Action item:
What do the lines say from the start of the entries through the one containing "N1 | −0.64 |"? Repeat them exactly.

──────────
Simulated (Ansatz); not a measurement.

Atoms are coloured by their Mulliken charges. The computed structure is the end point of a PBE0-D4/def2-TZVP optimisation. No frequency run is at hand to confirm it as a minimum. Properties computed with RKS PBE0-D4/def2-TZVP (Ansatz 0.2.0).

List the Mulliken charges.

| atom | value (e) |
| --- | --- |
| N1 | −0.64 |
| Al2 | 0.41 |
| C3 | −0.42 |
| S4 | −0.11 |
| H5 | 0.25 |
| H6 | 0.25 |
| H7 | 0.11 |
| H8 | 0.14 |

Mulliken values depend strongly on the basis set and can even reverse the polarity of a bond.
──────────

Written solution:
Simulated (Ansatz); not a measurement.

Atoms are coloured by their Mulliken charges. The computed structure is the end point of a PBE0-D4/def2-TZVP optimisation. No frequency run is at hand to confirm it as a minimum. Properties computed with RKS PBE0-D4/def2-TZVP (Ansatz 0.2.0).

List the Mulliken charges.

| atom | value (e) |
| --- | --- |
| N1 | −0.64 |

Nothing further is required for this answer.